══ Dataset records ══
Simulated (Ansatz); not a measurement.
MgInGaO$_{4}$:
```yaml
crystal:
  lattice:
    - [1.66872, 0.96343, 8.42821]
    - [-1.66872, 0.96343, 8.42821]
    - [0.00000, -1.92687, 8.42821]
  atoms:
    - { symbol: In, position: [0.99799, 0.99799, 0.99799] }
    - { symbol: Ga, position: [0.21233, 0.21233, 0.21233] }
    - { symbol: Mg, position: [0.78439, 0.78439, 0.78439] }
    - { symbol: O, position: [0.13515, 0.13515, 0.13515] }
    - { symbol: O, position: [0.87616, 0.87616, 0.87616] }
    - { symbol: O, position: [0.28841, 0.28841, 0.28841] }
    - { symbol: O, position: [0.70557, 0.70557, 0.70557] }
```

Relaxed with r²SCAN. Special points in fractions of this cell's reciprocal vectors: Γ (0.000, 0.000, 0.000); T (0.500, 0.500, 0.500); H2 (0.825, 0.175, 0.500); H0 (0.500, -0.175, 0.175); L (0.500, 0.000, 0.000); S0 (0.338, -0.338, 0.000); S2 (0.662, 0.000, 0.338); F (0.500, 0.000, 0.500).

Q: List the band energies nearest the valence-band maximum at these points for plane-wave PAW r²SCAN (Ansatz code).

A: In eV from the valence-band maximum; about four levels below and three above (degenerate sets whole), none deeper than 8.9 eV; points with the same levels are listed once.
═══

» **Work instruction**
Out of the listing above, reproduce exactly the lines from the one with "Relaxed with r²SCAN." up to and including the one with "Q: List the".

» **Written reply**
Relaxed with r²SCAN. Special points in fractions of this cell's reciprocal vectors: Γ (0.000, 0.000, 0.000); T (0.500, 0.500, 0.500); H2 (0.825, 0.175, 0.500); H0 (0.500, -0.175, 0.175); L (0.500, 0.000, 0.000); S0 (0.338, -0.338, 0.000); S2 (0.662, 0.000, 0.338); F (0.500, 0.000, 0.500).

Q: List the band energies nearest the valence-band maximum at these points for plane-wave PAW r²SCAN (Ansatz code).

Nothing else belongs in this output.